## ASSIGNED TASK
Word for word, retype each record shown below.

## SUPPLIED INFORMATION
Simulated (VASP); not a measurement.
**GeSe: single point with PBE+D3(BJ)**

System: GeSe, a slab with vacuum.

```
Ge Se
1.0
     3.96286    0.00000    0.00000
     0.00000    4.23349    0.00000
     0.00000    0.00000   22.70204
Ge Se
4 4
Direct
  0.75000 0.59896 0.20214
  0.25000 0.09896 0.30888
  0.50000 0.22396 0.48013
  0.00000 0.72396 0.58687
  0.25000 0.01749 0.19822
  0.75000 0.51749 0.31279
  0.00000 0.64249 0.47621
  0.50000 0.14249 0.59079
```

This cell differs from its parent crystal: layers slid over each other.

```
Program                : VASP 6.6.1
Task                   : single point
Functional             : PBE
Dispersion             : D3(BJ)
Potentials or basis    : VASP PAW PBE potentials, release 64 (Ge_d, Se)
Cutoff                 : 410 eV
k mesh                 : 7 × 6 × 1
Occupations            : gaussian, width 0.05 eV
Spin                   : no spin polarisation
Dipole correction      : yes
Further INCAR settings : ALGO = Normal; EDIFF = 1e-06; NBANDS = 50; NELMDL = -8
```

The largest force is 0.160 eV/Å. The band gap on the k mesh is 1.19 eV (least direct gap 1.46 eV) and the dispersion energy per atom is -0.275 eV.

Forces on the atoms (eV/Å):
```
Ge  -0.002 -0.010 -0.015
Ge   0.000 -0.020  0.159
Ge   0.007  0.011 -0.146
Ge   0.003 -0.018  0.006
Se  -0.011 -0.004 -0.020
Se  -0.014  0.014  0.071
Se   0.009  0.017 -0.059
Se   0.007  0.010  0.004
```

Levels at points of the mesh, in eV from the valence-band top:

## TASK ANSWER
Simulated (VASP); not a measurement.
**GeSe: single point with PBE+D3(BJ)**

System: GeSe, a slab with vacuum.

```
Ge Se
1.0
     3.96286    0.00000    0.00000
     0.00000    4.23349    0.00000
     0.00000    0.00000   22.70204
Ge Se
4 4
Direct
  0.75000 0.59896 0.20214
  0.25000 0.09896 0.30888
  0.50000 0.22396 0.48013
  0.00000 0.72396 0.58687
  0.25000 0.01749 0.19822
  0.75000 0.51749 0.31279
  0.00000 0.64249 0.47621
  0.50000 0.14249 0.59079
```

This cell differs from its parent crystal: layers slid over each other.

```
Program                : VASP 6.6.1
Task                   : single point
Functional             : PBE
Dispersion             : D3(BJ)
Potentials or basis    : VASP PAW PBE potentials, release 64 (Ge_d, Se)
Cutoff                 : 410 eV
k mesh                 : 7 × 6 × 1
Occupations            : gaussian, width 0.05 eV
Spin                   : no spin polarisation
Dipole correction      : yes
Further INCAR settings : ALGO = Normal; EDIFF = 1e-06; NBANDS = 50; NELMDL = -8
```

The largest force is 0.160 eV/Å. The band gap on the k mesh is 1.19 eV (least direct gap 1.46 eV) and the dispersion energy per atom is -0.275 eV.

Forces on the atoms (eV/Å):
```
Ge  -0.002 -0.010 -0.015
Ge   0.000 -0.020  0.159
Ge   0.007  0.011 -0.146
Ge   0.003 -0.018  0.006
Se  -0.011 -0.004 -0.020
Se  -0.014  0.014  0.071
Se   0.009  0.017 -0.059
Se   0.007  0.010  0.004
```

Levels at points of the mesh, in eV from the valence-band top:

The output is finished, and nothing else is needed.